Reproduce the data below line by line, from its first line to the line with "width 0.2 eV |", both included, and nothing past that point.

○ ○ ○

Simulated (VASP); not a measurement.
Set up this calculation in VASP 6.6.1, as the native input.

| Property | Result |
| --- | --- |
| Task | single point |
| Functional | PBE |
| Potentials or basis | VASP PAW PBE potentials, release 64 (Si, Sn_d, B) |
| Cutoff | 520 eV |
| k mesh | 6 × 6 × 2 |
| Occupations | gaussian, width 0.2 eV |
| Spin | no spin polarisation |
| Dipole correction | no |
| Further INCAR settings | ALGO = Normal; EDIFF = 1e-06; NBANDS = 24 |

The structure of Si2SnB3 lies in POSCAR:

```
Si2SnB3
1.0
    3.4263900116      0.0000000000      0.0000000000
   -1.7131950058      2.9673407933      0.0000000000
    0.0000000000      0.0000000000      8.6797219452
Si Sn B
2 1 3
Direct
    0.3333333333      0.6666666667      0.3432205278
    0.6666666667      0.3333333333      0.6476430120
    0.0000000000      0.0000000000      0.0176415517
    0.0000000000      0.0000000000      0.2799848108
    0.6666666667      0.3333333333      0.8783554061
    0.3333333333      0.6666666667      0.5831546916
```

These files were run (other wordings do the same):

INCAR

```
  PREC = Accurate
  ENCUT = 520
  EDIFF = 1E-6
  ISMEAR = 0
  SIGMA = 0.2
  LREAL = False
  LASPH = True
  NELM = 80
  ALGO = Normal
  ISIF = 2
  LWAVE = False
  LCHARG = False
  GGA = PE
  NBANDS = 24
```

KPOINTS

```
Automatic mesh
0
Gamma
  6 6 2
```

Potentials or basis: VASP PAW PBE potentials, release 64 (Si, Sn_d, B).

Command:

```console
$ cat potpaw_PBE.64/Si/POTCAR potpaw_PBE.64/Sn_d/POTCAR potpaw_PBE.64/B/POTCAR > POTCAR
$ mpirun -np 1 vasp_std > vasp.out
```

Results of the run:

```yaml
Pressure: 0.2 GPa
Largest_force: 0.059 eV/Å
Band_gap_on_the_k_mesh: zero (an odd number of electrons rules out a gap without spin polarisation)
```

○ ○ ○

Answer space
Simulated (VASP); not a measurement.
Set up this calculation in VASP 6.6.1, as the native input.

| Property | Result |
| --- | --- |
| Task | single point |
| Functional | PBE |
| Potentials or basis | VASP PAW PBE potentials, release 64 (Si, Sn_d, B) |
| Cutoff | 520 eV |
| k mesh | 6 × 6 × 2 |
| Occupations | gaussian, width 0.2 eV |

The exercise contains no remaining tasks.